## ACTION ITEM:
The answer should contain all of the records below, each one copied word for word.

--- INFORMATION SHOWN Enclosed Below ---
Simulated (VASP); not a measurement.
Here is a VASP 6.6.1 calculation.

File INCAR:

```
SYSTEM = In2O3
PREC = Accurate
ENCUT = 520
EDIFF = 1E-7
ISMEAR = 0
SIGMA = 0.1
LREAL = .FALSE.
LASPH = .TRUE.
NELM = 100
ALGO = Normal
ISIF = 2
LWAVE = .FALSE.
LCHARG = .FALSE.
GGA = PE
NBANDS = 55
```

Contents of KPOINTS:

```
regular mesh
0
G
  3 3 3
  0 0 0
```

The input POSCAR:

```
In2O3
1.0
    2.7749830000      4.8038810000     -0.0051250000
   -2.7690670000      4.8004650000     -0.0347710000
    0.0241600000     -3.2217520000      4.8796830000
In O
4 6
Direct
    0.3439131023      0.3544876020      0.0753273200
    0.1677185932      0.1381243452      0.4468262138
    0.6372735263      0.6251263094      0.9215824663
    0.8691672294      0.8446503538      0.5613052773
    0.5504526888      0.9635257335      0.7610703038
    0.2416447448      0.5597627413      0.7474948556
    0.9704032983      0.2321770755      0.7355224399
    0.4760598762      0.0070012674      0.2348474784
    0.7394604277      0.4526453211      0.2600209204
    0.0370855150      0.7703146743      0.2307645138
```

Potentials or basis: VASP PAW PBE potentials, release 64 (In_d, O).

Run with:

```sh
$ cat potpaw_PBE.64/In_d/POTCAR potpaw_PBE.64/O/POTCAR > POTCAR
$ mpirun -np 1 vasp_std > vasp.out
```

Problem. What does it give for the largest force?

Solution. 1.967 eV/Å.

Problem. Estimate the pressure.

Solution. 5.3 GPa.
--- End of Enclosed INFORMATION SHOWN ---

## WRITTEN REPLY:
Simulated (VASP); not a measurement.
Here is a VASP 6.6.1 calculation.

File INCAR:

```
SYSTEM = In2O3
PREC = Accurate
ENCUT = 520
EDIFF = 1E-7
ISMEAR = 0
SIGMA = 0.1
LREAL = .FALSE.
LASPH = .TRUE.
NELM = 100
ALGO = Normal
ISIF = 2
LWAVE = .FALSE.
LCHARG = .FALSE.
GGA = PE
NBANDS = 55
```

Contents of KPOINTS:

```
regular mesh
0
G
  3 3 3
  0 0 0
```

The input POSCAR:

```
In2O3
1.0
    2.7749830000      4.8038810000     -0.0051250000
   -2.7690670000      4.8004650000     -0.0347710000
    0.0241600000     -3.2217520000      4.8796830000
In O
4 6
Direct
    0.3439131023      0.3544876020      0.0753273200
    0.1677185932      0.1381243452      0.4468262138
    0.6372735263      0.6251263094      0.9215824663
    0.8691672294      0.8446503538      0.5613052773
    0.5504526888      0.9635257335      0.7610703038
    0.2416447448      0.5597627413      0.7474948556
    0.9704032983      0.2321770755      0.7355224399
    0.4760598762      0.0070012674      0.2348474784
    0.7394604277      0.4526453211      0.2600209204
    0.0370855150      0.7703146743      0.2307645138
```

Potentials or basis: VASP PAW PBE potentials, release 64 (In_d, O).

Run with:

```sh
$ cat potpaw_PBE.64/In_d/POTCAR potpaw_PBE.64/O/POTCAR > POTCAR
$ mpirun -np 1 vasp_std > vasp.out
```

Problem. What does it give for the largest force?

Solution. 1.967 eV/Å.

Problem. Estimate the pressure.

Solution. 5.3 GPa.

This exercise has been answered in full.